Exactly the lines from the top of the records below through the one containing "# CrKP2S7, a" must be set down, with no line added or dropped.

(Beginning of Study material)

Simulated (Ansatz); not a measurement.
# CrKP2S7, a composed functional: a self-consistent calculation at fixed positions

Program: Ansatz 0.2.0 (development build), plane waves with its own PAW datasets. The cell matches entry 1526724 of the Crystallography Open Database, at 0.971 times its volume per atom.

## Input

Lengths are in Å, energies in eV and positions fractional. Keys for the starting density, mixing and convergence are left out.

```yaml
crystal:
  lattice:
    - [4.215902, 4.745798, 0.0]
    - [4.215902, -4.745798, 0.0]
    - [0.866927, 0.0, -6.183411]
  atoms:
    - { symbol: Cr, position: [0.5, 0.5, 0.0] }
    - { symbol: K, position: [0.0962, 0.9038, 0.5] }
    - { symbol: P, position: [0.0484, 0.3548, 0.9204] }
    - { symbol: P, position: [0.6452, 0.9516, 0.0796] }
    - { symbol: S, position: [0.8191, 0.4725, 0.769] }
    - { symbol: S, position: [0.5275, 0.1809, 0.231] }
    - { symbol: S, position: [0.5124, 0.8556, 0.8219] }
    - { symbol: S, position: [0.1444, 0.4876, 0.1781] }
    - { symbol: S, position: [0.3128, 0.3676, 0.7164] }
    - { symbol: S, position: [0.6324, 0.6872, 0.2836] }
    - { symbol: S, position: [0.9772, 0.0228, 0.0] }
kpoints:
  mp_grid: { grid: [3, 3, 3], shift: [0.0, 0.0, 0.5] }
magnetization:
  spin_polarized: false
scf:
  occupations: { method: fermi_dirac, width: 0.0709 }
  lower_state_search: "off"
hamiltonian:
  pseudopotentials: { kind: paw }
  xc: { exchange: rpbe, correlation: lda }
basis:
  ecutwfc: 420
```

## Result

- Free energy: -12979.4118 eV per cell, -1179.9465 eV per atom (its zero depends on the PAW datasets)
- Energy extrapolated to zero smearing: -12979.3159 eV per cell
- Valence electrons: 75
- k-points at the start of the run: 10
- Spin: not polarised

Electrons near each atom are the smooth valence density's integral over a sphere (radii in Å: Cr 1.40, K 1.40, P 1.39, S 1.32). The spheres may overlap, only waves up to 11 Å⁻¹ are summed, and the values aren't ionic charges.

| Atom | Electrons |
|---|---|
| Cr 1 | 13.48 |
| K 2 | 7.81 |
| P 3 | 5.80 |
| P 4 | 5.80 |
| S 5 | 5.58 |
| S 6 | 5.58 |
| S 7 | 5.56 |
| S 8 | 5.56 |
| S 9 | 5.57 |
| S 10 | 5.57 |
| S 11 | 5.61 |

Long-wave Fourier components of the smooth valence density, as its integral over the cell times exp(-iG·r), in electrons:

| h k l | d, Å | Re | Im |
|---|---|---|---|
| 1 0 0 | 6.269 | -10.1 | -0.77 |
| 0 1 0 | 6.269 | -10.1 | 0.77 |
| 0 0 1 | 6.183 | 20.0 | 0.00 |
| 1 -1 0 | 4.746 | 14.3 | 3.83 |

(End of Study material)

Written response -
Simulated (Ansatz); not a measurement.
# CrKP2S7, a composed functional: a self-consistent calculation at fixed positions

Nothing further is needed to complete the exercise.